:::::

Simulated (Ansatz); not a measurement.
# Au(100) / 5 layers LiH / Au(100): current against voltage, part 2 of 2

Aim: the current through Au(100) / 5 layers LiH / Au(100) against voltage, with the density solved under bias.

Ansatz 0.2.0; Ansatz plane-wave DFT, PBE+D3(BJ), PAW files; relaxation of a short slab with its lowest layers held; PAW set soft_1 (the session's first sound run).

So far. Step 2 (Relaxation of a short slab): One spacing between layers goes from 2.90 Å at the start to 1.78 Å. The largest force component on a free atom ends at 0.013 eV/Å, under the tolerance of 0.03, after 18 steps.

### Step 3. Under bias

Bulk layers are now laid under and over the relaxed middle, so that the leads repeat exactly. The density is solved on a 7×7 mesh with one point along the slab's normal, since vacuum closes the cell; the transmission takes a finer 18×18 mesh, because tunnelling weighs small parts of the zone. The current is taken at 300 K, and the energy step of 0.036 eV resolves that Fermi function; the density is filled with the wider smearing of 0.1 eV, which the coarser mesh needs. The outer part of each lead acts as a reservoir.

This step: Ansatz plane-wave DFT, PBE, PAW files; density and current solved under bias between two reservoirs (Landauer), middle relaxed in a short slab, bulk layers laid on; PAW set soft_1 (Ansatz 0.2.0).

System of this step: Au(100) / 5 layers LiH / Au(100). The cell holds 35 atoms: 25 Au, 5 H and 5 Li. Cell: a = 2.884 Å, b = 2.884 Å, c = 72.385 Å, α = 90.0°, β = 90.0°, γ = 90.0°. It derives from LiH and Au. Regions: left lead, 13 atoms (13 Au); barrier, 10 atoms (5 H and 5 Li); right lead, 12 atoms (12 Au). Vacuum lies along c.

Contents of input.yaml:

:::::

Where the line holding "### Step 3. Under bias" appears in the listing above, start reproducing exactly, and end with the line holding "System of this".

### Step 3. Under bias

Bulk layers are now laid under and over the relaxed middle, so that the leads repeat exactly. The density is solved on a 7×7 mesh with one point along the slab's normal, since vacuum closes the cell; the transmission takes a finer 18×18 mesh, because tunnelling weighs small parts of the zone. The current is taken at 300 K, and the energy step of 0.036 eV resolves that Fermi function; the density is filled with the wider smearing of 0.1 eV, which the coarser mesh needs. The outer part of each lead acts as a reservoir.

This step: Ansatz plane-wave DFT, PBE, PAW files; density and current solved under bias between two reservoirs (Landauer), middle relaxed in a short slab, bulk layers laid on; PAW set soft_1 (Ansatz 0.2.0).

System of this step: Au(100) / 5 layers LiH / Au(100). The cell holds 35 atoms: 25 Au, 5 H and 5 Li. Cell: a = 2.884 Å, b = 2.884 Å, c = 72.385 Å, α = 90.0°, β = 90.0°, γ = 90.0°. It derives from LiH and Au. Regions: left lead, 13 atoms (13 Au); barrier, 10 atoms (5 H and 5 Li); right lead, 12 atoms (12 Au). Vacuum lies along c.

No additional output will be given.